## Required action
All of the data below needs to be set down again, exactly as shown.

## Dataset entries
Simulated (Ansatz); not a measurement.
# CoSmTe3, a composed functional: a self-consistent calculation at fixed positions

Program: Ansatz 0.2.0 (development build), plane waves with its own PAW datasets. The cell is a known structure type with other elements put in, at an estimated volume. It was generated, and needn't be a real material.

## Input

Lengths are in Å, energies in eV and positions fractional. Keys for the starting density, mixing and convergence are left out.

## Reply
Simulated (Ansatz); not a measurement.
# CoSmTe3, a composed functional: a self-consistent calculation at fixed positions

Program: Ansatz 0.2.0 (development build), plane waves with its own PAW datasets. The cell is a known structure type with other elements put in, at an estimated volume. It was generated, and needn't be a real material.

## Input

Lengths are in Å, energies in eV and positions fractional. Keys for the starting density, mixing and convergence are left out.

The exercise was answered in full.